##### DATA LISTING #####

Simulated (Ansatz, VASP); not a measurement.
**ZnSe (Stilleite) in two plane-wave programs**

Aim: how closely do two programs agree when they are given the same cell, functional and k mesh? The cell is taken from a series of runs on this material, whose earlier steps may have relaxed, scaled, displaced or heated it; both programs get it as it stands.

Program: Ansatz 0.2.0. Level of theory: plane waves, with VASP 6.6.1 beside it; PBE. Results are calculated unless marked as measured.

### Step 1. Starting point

#####

EXERCISE » Having read the entries above, restate them all word for word.

EXERCISE SOLUTION »
Simulated (Ansatz, VASP); not a measurement.
**ZnSe (Stilleite) in two plane-wave programs**

Aim: how closely do two programs agree when they are given the same cell, functional and k mesh? The cell is taken from a series of runs on this material, whose earlier steps may have relaxed, scaled, displaced or heated it; both programs get it as it stands.

Program: Ansatz 0.2.0. Level of theory: plane waves, with VASP 6.6.1 beside it; PBE. Results are calculated unless marked as measured.

### Step 1. Starting point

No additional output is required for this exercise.